Start of Stored data

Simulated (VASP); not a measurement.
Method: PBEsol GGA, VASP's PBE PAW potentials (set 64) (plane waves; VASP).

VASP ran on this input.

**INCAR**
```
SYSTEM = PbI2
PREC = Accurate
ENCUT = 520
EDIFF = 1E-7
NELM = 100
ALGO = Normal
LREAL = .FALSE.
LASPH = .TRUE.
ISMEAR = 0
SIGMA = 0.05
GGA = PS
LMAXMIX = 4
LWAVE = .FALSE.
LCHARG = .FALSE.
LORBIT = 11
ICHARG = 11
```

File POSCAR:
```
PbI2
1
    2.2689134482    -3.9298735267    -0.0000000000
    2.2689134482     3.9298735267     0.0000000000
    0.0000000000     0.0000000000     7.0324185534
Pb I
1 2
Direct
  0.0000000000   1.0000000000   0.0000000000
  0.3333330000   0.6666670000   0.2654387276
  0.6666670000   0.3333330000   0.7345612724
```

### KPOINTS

End of Stored data

- [Work order]:
Each line of the data is to be retyped exactly.

- [Answer section]:
Simulated (VASP); not a measurement.
Method: PBEsol GGA, VASP's PBE PAW potentials (set 64) (plane waves; VASP).

VASP ran on this input.

**INCAR**
```
SYSTEM = PbI2
PREC = Accurate
ENCUT = 520
EDIFF = 1E-7
NELM = 100
ALGO = Normal
LREAL = .FALSE.
LASPH = .TRUE.
ISMEAR = 0
SIGMA = 0.05
GGA = PS
LMAXMIX = 4
LWAVE = .FALSE.
LCHARG = .FALSE.
LORBIT = 11
ICHARG = 11
```

File POSCAR:
```
PbI2
1
    2.2689134482    -3.9298735267    -0.0000000000
    2.2689134482     3.9298735267     0.0000000000
    0.0000000000     0.0000000000     7.0324185534
Pb I
1 2
Direct
  0.0000000000   1.0000000000   0.0000000000
  0.3333330000   0.6666670000   0.2654387276
  0.6666670000   0.3333330000   0.7345612724
```

### KPOINTS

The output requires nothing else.